Print, exactly as written, every line from the first line of the records below through the line containing "61 further runs", and nothing further.

Data START

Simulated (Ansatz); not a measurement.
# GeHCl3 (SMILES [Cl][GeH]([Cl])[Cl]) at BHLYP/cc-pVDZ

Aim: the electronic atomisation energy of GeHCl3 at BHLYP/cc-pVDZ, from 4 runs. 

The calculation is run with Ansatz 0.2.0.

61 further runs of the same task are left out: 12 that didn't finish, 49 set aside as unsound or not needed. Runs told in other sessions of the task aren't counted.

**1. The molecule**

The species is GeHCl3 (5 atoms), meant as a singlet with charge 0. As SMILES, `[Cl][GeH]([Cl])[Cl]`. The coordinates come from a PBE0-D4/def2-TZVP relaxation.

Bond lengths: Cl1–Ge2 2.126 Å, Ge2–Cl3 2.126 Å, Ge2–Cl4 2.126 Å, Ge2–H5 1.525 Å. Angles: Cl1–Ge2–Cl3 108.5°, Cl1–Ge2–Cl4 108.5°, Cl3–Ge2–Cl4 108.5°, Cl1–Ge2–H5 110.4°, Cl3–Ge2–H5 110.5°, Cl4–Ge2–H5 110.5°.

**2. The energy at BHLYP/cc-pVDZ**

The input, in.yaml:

Data END

## Exercise answer:
Simulated (Ansatz); not a measurement.
# GeHCl3 (SMILES [Cl][GeH]([Cl])[Cl]) at BHLYP/cc-pVDZ

Aim: the electronic atomisation energy of GeHCl3 at BHLYP/cc-pVDZ, from 4 runs. 

The calculation is run with Ansatz 0.2.0.

61 further runs of the same task are left out: 12 that didn't finish, 49 set aside as unsound or not needed. Runs told in other sessions of the task aren't counted.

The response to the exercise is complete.